[Work item]: Copy the entries exactly, through the "Problem. Where does the relaxation end?" line.

[Extracted information]:
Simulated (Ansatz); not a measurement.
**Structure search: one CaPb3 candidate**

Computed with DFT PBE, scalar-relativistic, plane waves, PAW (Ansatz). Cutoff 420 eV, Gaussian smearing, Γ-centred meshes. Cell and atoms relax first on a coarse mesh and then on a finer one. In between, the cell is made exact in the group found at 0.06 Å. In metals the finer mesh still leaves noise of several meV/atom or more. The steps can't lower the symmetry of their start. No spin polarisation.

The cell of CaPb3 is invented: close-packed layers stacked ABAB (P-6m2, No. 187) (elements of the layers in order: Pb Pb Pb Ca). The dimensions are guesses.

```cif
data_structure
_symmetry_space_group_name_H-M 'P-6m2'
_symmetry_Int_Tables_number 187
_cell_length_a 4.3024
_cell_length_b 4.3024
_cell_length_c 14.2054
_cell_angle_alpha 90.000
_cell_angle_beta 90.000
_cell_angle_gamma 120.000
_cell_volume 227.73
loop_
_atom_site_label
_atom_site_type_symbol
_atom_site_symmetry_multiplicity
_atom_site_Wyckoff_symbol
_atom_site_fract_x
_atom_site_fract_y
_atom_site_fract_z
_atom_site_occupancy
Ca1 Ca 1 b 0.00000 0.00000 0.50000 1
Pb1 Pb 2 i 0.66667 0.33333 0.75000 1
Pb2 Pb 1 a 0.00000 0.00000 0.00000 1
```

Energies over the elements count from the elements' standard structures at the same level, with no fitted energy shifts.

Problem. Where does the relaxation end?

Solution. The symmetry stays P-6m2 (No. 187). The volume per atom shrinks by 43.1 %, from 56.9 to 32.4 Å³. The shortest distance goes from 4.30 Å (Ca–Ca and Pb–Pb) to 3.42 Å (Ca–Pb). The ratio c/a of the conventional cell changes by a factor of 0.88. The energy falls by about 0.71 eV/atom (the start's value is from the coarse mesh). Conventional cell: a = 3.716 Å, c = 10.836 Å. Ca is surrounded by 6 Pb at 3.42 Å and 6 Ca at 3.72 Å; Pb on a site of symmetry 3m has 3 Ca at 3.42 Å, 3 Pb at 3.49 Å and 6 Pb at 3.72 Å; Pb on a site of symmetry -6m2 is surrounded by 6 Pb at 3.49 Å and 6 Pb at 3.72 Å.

[Exercise solution]:
Simulated (Ansatz); not a measurement.
**Structure search: one CaPb3 candidate**

Computed with DFT PBE, scalar-relativistic, plane waves, PAW (Ansatz). Cutoff 420 eV, Gaussian smearing, Γ-centred meshes. Cell and atoms relax first on a coarse mesh and then on a finer one. In between, the cell is made exact in the group found at 0.06 Å. In metals the finer mesh still leaves noise of several meV/atom or more. The steps can't lower the symmetry of their start. No spin polarisation.

The cell of CaPb3 is invented: close-packed layers stacked ABAB (P-6m2, No. 187) (elements of the layers in order: Pb Pb Pb Ca). The dimensions are guesses.

```cif
data_structure
_symmetry_space_group_name_H-M 'P-6m2'
_symmetry_Int_Tables_number 187
_cell_length_a 4.3024
_cell_length_b 4.3024
_cell_length_c 14.2054
_cell_angle_alpha 90.000
_cell_angle_beta 90.000
_cell_angle_gamma 120.000
_cell_volume 227.73
loop_
_atom_site_label
_atom_site_type_symbol
_atom_site_symmetry_multiplicity
_atom_site_Wyckoff_symbol
_atom_site_fract_x
_atom_site_fract_y
_atom_site_fract_z
_atom_site_occupancy
Ca1 Ca 1 b 0.00000 0.00000 0.50000 1
Pb1 Pb 2 i 0.66667 0.33333 0.75000 1
Pb2 Pb 1 a 0.00000 0.00000 0.00000 1
```

Energies over the elements count from the elements' standard structures at the same level, with no fitted energy shifts.

Problem. Where does the relaxation end?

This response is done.